§ EXERCISE
Lines from the line with "System: C2H8Ge2Si, SMILES" to the line with "Method: GIAO PBE0/pcSseg-1" in the entries below, and only those, must be output exactly, with both ends included.

:: SOURCE INFORMATION ::
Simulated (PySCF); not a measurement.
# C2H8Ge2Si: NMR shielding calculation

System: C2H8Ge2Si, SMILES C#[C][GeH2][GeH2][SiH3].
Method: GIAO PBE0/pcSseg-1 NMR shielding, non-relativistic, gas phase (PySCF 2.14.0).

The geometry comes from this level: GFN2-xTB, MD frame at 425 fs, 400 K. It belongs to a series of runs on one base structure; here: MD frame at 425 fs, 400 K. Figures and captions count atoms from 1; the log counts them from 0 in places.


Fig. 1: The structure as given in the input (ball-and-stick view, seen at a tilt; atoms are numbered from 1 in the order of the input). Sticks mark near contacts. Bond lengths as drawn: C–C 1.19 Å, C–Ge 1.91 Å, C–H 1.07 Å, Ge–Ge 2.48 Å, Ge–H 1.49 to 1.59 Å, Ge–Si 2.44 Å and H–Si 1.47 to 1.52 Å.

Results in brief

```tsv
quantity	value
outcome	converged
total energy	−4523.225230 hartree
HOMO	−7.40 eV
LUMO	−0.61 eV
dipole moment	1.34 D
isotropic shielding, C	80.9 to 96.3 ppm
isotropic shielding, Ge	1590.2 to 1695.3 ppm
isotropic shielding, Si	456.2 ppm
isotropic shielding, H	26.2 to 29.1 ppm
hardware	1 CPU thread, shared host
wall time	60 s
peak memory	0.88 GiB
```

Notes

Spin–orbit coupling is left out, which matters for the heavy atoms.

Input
:::

§ WRITTEN ANSWER
System: C2H8Ge2Si, SMILES C#[C][GeH2][GeH2][SiH3].
Method: GIAO PBE0/pcSseg-1 NMR shielding, non-relativistic, gas phase (PySCF 2.14.0).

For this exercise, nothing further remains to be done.